MATERIAL SUPPLIED:
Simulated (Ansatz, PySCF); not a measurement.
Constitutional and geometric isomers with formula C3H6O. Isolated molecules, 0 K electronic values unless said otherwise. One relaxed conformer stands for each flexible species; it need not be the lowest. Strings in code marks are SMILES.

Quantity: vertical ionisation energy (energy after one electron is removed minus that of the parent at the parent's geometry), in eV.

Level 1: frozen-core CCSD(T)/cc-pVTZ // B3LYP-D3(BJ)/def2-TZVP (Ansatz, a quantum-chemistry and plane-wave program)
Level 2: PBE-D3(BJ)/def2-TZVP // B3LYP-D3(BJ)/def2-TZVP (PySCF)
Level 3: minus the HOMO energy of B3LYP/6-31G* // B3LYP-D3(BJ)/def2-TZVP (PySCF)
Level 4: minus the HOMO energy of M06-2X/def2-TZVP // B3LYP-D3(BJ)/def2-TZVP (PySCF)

WORK ORDER: Of the entries above, repeat exactly the lines between the line with "Level 1: frozen-core" and the line with "Level 3: minus", inclusive, and no others.

TASK RESULT:
Level 1: frozen-core CCSD(T)/cc-pVTZ // B3LYP-D3(BJ)/def2-TZVP (Ansatz, a quantum-chemistry and plane-wave program)
Level 2: PBE-D3(BJ)/def2-TZVP // B3LYP-D3(BJ)/def2-TZVP (PySCF)
Level 3: minus the HOMO energy of B3LYP/6-31G* // B3LYP-D3(BJ)/def2-TZVP (PySCF)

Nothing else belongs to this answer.